**Work task**
Give back the full set of entries exactly, keeping each line intact.

**The data**
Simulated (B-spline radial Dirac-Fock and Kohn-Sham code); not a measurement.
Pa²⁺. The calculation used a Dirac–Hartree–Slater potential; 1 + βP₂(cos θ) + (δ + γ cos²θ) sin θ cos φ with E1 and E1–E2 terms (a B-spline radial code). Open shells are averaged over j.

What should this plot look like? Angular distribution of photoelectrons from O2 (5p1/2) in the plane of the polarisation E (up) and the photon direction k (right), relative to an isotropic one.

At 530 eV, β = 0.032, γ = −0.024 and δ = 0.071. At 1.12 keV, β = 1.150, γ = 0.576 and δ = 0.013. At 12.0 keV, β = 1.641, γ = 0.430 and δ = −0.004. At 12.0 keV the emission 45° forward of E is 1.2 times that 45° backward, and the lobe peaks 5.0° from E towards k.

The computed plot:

**Written response**
Simulated (B-spline radial Dirac-Fock and Kohn-Sham code); not a measurement.
Pa²⁺. The calculation used a Dirac–Hartree–Slater potential; 1 + βP₂(cos θ) + (δ + γ cos²θ) sin θ cos φ with E1 and E1–E2 terms (a B-spline radial code). Open shells are averaged over j.

What should this plot look like? Angular distribution of photoelectrons from O2 (5p1/2) in the plane of the polarisation E (up) and the photon direction k (right), relative to an isotropic one.

At 530 eV, β = 0.032, γ = −0.024 and δ = 0.071. At 1.12 keV, β = 1.150, γ = 0.576 and δ = 0.013. At 12.0 keV, β = 1.641, γ = 0.430 and δ = −0.004. At 12.0 keV the emission 45° forward of E is 1.2 times that 45° backward, and the lobe peaks 5.0° from E towards k.

The computed plot:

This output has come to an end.